__ASSIGNED TASK__:
Starting at the top of the data and ending with the line that holds "- Free energy: -27363.0750", transcribe each line exactly; include both ends.

__RECORDED INFORMATION__:
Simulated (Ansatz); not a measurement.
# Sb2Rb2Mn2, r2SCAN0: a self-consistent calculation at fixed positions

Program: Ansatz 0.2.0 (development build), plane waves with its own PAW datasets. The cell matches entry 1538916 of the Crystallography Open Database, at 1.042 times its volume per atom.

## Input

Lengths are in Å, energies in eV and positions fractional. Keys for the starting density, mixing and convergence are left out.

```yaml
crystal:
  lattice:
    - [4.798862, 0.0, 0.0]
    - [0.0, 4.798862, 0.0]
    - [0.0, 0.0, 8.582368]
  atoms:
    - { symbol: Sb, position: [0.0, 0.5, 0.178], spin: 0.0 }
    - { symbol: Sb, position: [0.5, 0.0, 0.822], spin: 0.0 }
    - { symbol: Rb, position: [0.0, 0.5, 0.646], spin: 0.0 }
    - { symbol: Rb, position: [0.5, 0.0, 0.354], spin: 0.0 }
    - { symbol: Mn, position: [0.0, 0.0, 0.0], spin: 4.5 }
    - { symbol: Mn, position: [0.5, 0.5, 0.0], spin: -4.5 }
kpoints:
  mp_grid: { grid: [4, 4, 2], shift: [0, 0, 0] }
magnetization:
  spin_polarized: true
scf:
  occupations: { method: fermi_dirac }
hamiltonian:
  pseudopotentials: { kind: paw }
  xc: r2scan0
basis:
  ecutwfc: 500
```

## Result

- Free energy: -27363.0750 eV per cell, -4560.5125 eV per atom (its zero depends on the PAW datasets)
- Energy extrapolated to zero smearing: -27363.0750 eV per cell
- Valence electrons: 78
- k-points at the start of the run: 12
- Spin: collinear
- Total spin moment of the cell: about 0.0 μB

__TASK OUTPUT__:
Simulated (Ansatz); not a measurement.
# Sb2Rb2Mn2, r2SCAN0: a self-consistent calculation at fixed positions

Program: Ansatz 0.2.0 (development build), plane waves with its own PAW datasets. The cell matches entry 1538916 of the Crystallography Open Database, at 1.042 times its volume per atom.

## Input

Lengths are in Å, energies in eV and positions fractional. Keys for the starting density, mixing and convergence are left out.

```yaml
crystal:
  lattice:
    - [4.798862, 0.0, 0.0]
    - [0.0, 4.798862, 0.0]
    - [0.0, 0.0, 8.582368]
  atoms:
    - { symbol: Sb, position: [0.0, 0.5, 0.178], spin: 0.0 }
    - { symbol: Sb, position: [0.5, 0.0, 0.822], spin: 0.0 }
    - { symbol: Rb, position: [0.0, 0.5, 0.646], spin: 0.0 }
    - { symbol: Rb, position: [0.5, 0.0, 0.354], spin: 0.0 }
    - { symbol: Mn, position: [0.0, 0.0, 0.0], spin: 4.5 }
    - { symbol: Mn, position: [0.5, 0.5, 0.0], spin: -4.5 }
kpoints:
  mp_grid: { grid: [4, 4, 2], shift: [0, 0, 0] }
magnetization:
  spin_polarized: true
scf:
  occupations: { method: fermi_dirac }
hamiltonian:
  pseudopotentials: { kind: paw }
  xc: r2scan0
basis:
  ecutwfc: 500
```

## Result

- Free energy: -27363.0750 eV per cell, -4560.5125 eV per atom (its zero depends on the PAW datasets)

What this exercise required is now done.